WORK ORDER:
Using the data below, return the stretch from the line that contains "Geometry: r2SCAN-D4/def2-SVP; core" through the line that contains "These are results", both included, exactly as it stands and nothing beyond it.

● ● ● ● ● ● ●

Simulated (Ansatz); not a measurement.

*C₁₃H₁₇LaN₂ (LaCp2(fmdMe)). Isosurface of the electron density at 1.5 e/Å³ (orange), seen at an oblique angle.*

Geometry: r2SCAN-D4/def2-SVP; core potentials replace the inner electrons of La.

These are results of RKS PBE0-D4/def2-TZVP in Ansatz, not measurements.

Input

● ● ● ● ● ● ●

ANSWER AREA:
Geometry: r2SCAN-D4/def2-SVP; core potentials replace the inner electrons of La.

These are results of RKS PBE0-D4/def2-TZVP in Ansatz, not measurements.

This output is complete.